### Required action
Each entry in the listing must be set down again word for word.

┌─ Dataset extract

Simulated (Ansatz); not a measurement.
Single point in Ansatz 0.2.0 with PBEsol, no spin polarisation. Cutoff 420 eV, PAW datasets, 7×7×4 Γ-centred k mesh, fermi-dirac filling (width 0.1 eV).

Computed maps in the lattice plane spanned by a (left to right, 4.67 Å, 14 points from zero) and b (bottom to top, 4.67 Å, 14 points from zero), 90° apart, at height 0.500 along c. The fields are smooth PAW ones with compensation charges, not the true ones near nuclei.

└─

### Your response
Simulated (Ansatz); not a measurement.
Single point in Ansatz 0.2.0 with PBEsol, no spin polarisation. Cutoff 420 eV, PAW datasets, 7×7×4 Γ-centred k mesh, fermi-dirac filling (width 0.1 eV).

Computed maps in the lattice plane spanned by a (left to right, 4.67 Å, 14 points from zero) and b (bottom to top, 4.67 Å, 14 points from zero), 90° apart, at height 0.500 along c. The fields are smooth PAW ones with compensation charges, not the true ones near nuclei.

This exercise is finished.